Return, word for word, only the lines of the data below that lie between the line with "character | metallic |" and the line with "Space group P-42_1m.", those two lines included.

┄┄┄┄┄┄┄┄┄┄

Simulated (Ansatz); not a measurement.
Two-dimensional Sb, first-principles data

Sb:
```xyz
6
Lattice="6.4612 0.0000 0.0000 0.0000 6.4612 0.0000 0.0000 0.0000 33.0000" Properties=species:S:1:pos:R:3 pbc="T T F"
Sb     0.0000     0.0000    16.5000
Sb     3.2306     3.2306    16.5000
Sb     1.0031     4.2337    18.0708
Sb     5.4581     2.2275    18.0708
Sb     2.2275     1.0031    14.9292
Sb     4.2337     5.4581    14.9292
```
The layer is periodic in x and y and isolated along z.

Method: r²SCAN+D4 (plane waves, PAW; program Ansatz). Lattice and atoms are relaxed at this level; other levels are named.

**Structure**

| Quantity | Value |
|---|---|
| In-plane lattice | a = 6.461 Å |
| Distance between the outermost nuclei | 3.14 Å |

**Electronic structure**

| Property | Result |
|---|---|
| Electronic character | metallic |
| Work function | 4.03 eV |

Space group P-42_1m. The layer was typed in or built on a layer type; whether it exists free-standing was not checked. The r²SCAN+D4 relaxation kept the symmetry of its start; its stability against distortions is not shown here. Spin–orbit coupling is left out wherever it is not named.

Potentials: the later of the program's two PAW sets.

┄┄┄┄┄┄┄┄┄┄

**EXERCISE ANSWER:**
| Electronic character | metallic |
| Work function | 4.03 eV |

Space group P-42_1m. The layer was typed in or built on a layer type; whether it exists free-standing was not checked. The r²SCAN+D4 relaxation kept the symmetry of its start; its stability against distortions is not shown here. Spin–orbit coupling is left out wherever it is not named.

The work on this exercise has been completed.